□ □ □

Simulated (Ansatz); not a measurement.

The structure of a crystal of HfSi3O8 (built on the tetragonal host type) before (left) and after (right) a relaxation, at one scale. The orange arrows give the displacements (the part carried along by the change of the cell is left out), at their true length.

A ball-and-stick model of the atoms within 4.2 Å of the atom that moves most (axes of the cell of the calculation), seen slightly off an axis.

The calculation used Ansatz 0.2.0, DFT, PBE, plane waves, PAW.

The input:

□ □ □

*Assigned task*.
Only an exact copy of the listing above, from its first line up to and including the line with "A ball-and-stick model", counts as the answer.

*Written solution*.
Simulated (Ansatz); not a measurement.

The structure of a crystal of HfSi3O8 (built on the tetragonal host type) before (left) and after (right) a relaxation, at one scale. The orange arrows give the displacements (the part carried along by the change of the cell is left out), at their true length.

A ball-and-stick model of the atoms within 4.2 Å of the atom that moves most (axes of the cell of the calculation), seen slightly off an axis.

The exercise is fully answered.